#### Material shown:
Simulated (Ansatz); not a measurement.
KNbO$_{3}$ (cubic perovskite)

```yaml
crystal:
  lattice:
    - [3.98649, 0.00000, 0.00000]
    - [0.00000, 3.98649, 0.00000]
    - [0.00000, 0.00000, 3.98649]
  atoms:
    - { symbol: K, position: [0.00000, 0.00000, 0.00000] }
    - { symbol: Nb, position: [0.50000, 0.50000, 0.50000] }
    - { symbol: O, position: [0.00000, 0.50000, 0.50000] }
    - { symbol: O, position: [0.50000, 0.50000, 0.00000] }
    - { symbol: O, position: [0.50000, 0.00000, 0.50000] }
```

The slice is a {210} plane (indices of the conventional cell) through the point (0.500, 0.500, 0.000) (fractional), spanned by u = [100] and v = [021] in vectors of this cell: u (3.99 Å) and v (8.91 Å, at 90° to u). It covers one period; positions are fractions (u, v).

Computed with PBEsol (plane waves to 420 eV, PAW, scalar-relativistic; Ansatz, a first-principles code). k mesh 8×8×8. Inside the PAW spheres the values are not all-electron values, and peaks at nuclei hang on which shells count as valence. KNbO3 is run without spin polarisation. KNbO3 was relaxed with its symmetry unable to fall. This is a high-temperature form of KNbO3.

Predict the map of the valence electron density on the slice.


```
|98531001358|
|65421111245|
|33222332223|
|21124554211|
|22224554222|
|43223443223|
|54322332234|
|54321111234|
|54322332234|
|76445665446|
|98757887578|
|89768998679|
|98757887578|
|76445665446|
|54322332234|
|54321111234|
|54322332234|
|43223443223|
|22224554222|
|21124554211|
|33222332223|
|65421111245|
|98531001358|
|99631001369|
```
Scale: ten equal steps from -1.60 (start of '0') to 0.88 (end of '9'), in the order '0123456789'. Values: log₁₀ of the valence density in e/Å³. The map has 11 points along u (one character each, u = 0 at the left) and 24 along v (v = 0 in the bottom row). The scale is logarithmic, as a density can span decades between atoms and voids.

#### Work request:
Type out again, exactly as written, the lines from the beginning of the material through the one containing "The slice is".

#### Worked solution:
Simulated (Ansatz); not a measurement.
KNbO$_{3}$ (cubic perovskite)

```yaml
crystal:
  lattice:
    - [3.98649, 0.00000, 0.00000]
    - [0.00000, 3.98649, 0.00000]
    - [0.00000, 0.00000, 3.98649]
  atoms:
    - { symbol: K, position: [0.00000, 0.00000, 0.00000] }
    - { symbol: Nb, position: [0.50000, 0.50000, 0.50000] }
    - { symbol: O, position: [0.00000, 0.50000, 0.50000] }
    - { symbol: O, position: [0.50000, 0.50000, 0.00000] }
    - { symbol: O, position: [0.50000, 0.00000, 0.50000] }
```

The slice is a {210} plane (indices of the conventional cell) through the point (0.500, 0.500, 0.000) (fractional), spanned by u = [100] and v = [021] in vectors of this cell: u (3.99 Å) and v (8.91 Å, at 90° to u). It covers one period; positions are fractions (u, v).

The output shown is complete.